Print the listing in full, with no character changed.

*LISTED ENTRIES*
######
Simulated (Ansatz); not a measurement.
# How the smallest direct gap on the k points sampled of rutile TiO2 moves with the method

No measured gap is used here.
######

*WRITTEN SOLUTION*
Simulated (Ansatz); not a measurement.
# How the smallest direct gap on the k points sampled of rutile TiO2 moves with the method

No measured gap is used here.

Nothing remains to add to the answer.